Work order: Write out the complete data exactly as written.

Record extracts:
-------------------------
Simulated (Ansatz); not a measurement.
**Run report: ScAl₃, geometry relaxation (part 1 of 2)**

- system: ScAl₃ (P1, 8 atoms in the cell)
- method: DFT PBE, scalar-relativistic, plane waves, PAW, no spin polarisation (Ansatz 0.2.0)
-------------------------

Expected answer:
Simulated (Ansatz); not a measurement.
**Run report: ScAl₃, geometry relaxation (part 1 of 2)**

- system: ScAl₃ (P1, 8 atoms in the cell)
- method: DFT PBE, scalar-relativistic, plane waves, PAW, no spin polarisation (Ansatz 0.2.0)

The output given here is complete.